Work item
Each line from the beginning of the entries below through the line that includes "The intended calculation: NaCrP₂S₆, density" must be returned exactly as given.

_ _ _ _ _ _ _

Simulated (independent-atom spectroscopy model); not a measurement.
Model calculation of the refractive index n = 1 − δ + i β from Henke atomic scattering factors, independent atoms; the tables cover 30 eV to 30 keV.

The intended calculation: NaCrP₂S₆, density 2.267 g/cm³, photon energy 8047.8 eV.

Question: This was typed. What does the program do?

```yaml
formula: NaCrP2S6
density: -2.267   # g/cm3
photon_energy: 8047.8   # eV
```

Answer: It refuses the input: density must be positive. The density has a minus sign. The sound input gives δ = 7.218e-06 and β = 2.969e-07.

_ _ _ _ _ _ _

Written answer
Simulated (independent-atom spectroscopy model); not a measurement.
Model calculation of the refractive index n = 1 − δ + i β from Henke atomic scattering factors, independent atoms; the tables cover 30 eV to 30 keV.

The intended calculation: NaCrP₂S₆, density 2.267 g/cm³, photon energy 8047.8 eV.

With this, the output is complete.